The records below are to be transcribed in full, exactly as given.

> _Extracted material_:
---+---
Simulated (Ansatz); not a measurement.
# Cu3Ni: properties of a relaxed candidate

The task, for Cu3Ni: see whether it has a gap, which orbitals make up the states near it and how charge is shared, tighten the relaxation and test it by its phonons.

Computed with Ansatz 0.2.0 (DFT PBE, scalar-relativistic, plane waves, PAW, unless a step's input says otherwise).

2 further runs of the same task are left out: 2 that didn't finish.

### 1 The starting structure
---+---

> _Task output_:
Simulated (Ansatz); not a measurement.
# Cu3Ni: properties of a relaxed candidate

The task, for Cu3Ni: see whether it has a gap, which orbitals make up the states near it and how charge is shared, tighten the relaxation and test it by its phonons.

Computed with Ansatz 0.2.0 (DFT PBE, scalar-relativistic, plane waves, PAW, unless a step's input says otherwise).

2 further runs of the same task are left out: 2 that didn't finish.

### 1 The starting structure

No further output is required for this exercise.